▶ [Records shown]:
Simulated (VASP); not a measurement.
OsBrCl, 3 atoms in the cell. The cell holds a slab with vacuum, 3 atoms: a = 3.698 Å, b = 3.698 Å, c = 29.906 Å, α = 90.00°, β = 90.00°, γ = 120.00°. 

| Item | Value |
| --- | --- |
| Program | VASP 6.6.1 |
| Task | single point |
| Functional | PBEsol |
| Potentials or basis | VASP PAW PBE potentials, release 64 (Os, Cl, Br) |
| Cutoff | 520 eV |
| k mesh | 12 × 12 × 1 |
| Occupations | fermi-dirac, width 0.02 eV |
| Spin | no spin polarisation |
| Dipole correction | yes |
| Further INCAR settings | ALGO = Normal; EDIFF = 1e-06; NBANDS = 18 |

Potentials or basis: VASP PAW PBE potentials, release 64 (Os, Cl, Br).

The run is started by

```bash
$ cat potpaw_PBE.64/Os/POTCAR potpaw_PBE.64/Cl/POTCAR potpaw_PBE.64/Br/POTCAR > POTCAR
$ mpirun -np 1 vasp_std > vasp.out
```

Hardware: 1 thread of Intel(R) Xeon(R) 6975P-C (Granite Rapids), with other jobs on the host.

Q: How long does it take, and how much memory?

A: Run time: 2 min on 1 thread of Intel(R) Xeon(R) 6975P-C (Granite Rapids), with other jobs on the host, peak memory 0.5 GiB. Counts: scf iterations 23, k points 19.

▶ [Work task]: For this exercise, please output exactly the lines above starting at the line with "Potentials or basis: VASP" and ending at the line with "Q: How long", ends included.

▶ [Response box]:
Potentials or basis: VASP PAW PBE potentials, release 64 (Os, Cl, Br).

The run is started by

```bash
$ cat potpaw_PBE.64/Os/POTCAR potpaw_PBE.64/Cl/POTCAR potpaw_PBE.64/Br/POTCAR > POTCAR
$ mpirun -np 1 vasp_std > vasp.out
```

Hardware: 1 thread of Intel(R) Xeon(R) 6975P-C (Granite Rapids), with other jobs on the host.

Q: How long does it take, and how much memory?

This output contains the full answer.